*** Opening of Supplied information ***
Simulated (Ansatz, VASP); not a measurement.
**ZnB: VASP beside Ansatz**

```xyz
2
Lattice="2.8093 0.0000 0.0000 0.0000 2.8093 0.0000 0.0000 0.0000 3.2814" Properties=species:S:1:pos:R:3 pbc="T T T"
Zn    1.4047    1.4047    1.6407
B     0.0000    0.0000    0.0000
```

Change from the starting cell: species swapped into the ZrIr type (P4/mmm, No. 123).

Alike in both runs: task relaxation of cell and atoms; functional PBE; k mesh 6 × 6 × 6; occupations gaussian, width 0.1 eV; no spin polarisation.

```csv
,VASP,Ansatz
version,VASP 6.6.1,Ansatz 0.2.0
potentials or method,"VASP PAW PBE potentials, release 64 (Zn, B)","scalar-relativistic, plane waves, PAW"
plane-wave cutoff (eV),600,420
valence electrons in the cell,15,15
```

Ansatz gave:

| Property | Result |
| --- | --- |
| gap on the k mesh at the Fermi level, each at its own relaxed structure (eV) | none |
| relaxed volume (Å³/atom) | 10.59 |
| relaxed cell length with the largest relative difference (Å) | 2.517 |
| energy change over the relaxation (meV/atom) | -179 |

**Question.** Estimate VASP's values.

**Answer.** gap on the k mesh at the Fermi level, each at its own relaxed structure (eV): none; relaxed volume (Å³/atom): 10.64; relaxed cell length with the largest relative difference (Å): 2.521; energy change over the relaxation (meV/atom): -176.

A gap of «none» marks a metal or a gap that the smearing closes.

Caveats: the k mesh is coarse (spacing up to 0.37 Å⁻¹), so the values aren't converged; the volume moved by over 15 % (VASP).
*** Close of Supplied information ***

§ Work task
From the top of the material above, please transcribe each line exactly. Include the line with "the smearing closes." and end there.

§ Expected answer
Simulated (Ansatz, VASP); not a measurement.
**ZnB: VASP beside Ansatz**

```xyz
2
Lattice="2.8093 0.0000 0.0000 0.0000 2.8093 0.0000 0.0000 0.0000 3.2814" Properties=species:S:1:pos:R:3 pbc="T T T"
Zn    1.4047    1.4047    1.6407
B     0.0000    0.0000    0.0000
```

Change from the starting cell: species swapped into the ZrIr type (P4/mmm, No. 123).

Alike in both runs: task relaxation of cell and atoms; functional PBE; k mesh 6 × 6 × 6; occupations gaussian, width 0.1 eV; no spin polarisation.

```csv
,VASP,Ansatz
version,VASP 6.6.1,Ansatz 0.2.0
potentials or method,"VASP PAW PBE potentials, release 64 (Zn, B)","scalar-relativistic, plane waves, PAW"
plane-wave cutoff (eV),600,420
valence electrons in the cell,15,15
```

Ansatz gave:

| Property | Result |
| --- | --- |
| gap on the k mesh at the Fermi level, each at its own relaxed structure (eV) | none |
| relaxed volume (Å³/atom) | 10.59 |
| relaxed cell length with the largest relative difference (Å) | 2.517 |
| energy change over the relaxation (meV/atom) | -179 |

**Question.** Estimate VASP's values.

**Answer.** gap on the k mesh at the Fermi level, each at its own relaxed structure (eV): none; relaxed volume (Å³/atom): 10.64; relaxed cell length with the largest relative difference (Å): 2.521; energy change over the relaxation (meV/atom): -176.

A gap of «none» marks a metal or a gap that the smearing closes.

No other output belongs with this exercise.